** Opening RECORD SET block **
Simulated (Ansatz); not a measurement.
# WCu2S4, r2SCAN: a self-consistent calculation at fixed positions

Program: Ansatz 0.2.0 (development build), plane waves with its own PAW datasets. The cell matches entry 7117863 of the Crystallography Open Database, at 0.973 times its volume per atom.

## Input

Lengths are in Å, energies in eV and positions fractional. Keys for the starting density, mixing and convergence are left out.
** Closing RECORD SET block **

_REQUIREMENT_
Restate every entry above exactly as it stands.

_RESPONSE_
Simulated (Ansatz); not a measurement.
# WCu2S4, r2SCAN: a self-consistent calculation at fixed positions

Program: Ansatz 0.2.0 (development build), plane waves with its own PAW datasets. The cell matches entry 7117863 of the Crystallography Open Database, at 0.973 times its volume per atom.

## Input

Lengths are in Å, energies in eV and positions fractional. Keys for the starting density, mixing and convergence are left out.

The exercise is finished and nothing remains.